::::

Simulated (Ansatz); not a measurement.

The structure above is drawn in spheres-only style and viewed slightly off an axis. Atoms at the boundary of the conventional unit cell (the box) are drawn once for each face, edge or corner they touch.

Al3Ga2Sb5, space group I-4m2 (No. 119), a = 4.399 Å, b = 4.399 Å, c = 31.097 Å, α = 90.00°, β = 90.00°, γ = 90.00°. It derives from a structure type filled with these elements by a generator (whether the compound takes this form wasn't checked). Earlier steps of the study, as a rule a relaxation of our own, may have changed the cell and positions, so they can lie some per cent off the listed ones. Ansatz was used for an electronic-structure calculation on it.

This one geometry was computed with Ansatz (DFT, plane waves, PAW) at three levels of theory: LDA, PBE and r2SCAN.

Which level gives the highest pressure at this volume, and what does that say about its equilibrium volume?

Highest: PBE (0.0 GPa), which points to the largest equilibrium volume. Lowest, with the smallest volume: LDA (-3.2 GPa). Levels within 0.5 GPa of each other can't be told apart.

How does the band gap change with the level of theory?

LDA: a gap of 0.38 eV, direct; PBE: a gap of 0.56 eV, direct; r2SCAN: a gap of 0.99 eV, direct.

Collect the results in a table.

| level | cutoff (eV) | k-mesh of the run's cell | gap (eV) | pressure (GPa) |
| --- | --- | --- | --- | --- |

::::

Exercise: An unaltered copy of the listing above must form the answer.

Written solution:
Simulated (Ansatz); not a measurement.

The structure above is drawn in spheres-only style and viewed slightly off an axis. Atoms at the boundary of the conventional unit cell (the box) are drawn once for each face, edge or corner they touch.

Al3Ga2Sb5, space group I-4m2 (No. 119), a = 4.399 Å, b = 4.399 Å, c = 31.097 Å, α = 90.00°, β = 90.00°, γ = 90.00°. It derives from a structure type filled with these elements by a generator (whether the compound takes this form wasn't checked). Earlier steps of the study, as a rule a relaxation of our own, may have changed the cell and positions, so they can lie some per cent off the listed ones. Ansatz was used for an electronic-structure calculation on it.

This one geometry was computed with Ansatz (DFT, plane waves, PAW) at three levels of theory: LDA, PBE and r2SCAN.

Which level gives the highest pressure at this volume, and what does that say about its equilibrium volume?

Highest: PBE (0.0 GPa), which points to the largest equilibrium volume. Lowest, with the smallest volume: LDA (-3.2 GPa). Levels within 0.5 GPa of each other can't be told apart.

How does the band gap change with the level of theory?

LDA: a gap of 0.38 eV, direct; PBE: a gap of 0.56 eV, direct; r2SCAN: a gap of 0.99 eV, direct.

Collect the results in a table.

| level | cutoff (eV) | k-mesh of the run's cell | gap (eV) | pressure (GPa) |
| --- | --- | --- | --- | --- |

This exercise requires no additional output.